========
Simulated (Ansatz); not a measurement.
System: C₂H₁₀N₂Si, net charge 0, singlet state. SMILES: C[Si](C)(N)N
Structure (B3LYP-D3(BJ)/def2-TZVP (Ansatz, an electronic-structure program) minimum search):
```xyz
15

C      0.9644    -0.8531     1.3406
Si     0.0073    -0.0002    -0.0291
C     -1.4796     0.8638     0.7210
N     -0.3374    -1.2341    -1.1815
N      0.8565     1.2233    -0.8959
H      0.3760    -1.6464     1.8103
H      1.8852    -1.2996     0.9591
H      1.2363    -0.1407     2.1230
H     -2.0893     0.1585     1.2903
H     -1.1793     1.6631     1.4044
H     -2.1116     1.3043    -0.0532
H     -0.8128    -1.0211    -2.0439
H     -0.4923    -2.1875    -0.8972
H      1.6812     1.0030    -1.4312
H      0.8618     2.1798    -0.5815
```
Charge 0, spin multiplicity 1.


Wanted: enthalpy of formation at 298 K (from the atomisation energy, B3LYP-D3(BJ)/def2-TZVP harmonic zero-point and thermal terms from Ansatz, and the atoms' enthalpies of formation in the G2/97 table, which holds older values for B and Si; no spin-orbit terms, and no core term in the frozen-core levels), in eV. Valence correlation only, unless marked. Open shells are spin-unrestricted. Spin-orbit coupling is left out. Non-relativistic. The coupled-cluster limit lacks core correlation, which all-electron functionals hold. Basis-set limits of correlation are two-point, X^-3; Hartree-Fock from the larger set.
========

_Work item_: If a line comes after the one containing "Charge 0, spin multiplicity 1.", leave it out; set down every line of the data before it, and that line itself, exactly.

_Solution_:
Simulated (Ansatz); not a measurement.
System: C₂H₁₀N₂Si, net charge 0, singlet state. SMILES: C[Si](C)(N)N
Structure (B3LYP-D3(BJ)/def2-TZVP (Ansatz, an electronic-structure program) minimum search):
```xyz
15

C      0.9644    -0.8531     1.3406
Si     0.0073    -0.0002    -0.0291
C     -1.4796     0.8638     0.7210
N     -0.3374    -1.2341    -1.1815
N      0.8565     1.2233    -0.8959
H      0.3760    -1.6464     1.8103
H      1.8852    -1.2996     0.9591
H      1.2363    -0.1407     2.1230
H     -2.0893     0.1585     1.2903
H     -1.1793     1.6631     1.4044
H     -2.1116     1.3043    -0.0532
H     -0.8128    -1.0211    -2.0439
H     -0.4923    -2.1875    -0.8972
H      1.6812     1.0030    -1.4312
H      0.8618     2.1798    -0.5815
```
Charge 0, spin multiplicity 1.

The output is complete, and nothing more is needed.